**DATASET EXCERPTS**:
Segment Open

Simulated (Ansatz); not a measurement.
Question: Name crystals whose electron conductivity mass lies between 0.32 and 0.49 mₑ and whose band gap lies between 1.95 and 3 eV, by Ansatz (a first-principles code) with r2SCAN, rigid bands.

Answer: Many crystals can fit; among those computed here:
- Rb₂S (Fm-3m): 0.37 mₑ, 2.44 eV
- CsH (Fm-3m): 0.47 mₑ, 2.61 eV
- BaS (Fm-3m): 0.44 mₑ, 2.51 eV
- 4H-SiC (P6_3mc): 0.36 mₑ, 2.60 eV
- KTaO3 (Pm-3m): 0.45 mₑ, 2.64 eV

Segment Closed

**ACTION ITEM**: Every entry, from top to bottom, should be repeated word for word.

**REPLY**:
Simulated (Ansatz); not a measurement.
Question: Name crystals whose electron conductivity mass lies between 0.32 and 0.49 mₑ and whose band gap lies between 1.95 and 3 eV, by Ansatz (a first-principles code) with r2SCAN, rigid bands.

Answer: Many crystals can fit; among those computed here:
- Rb₂S (Fm-3m): 0.37 mₑ, 2.44 eV
- CsH (Fm-3m): 0.47 mₑ, 2.61 eV
- BaS (Fm-3m): 0.44 mₑ, 2.51 eV
- 4H-SiC (P6_3mc): 0.36 mₑ, 2.60 eV
- KTaO3 (Pm-3m): 0.45 mₑ, 2.64 eV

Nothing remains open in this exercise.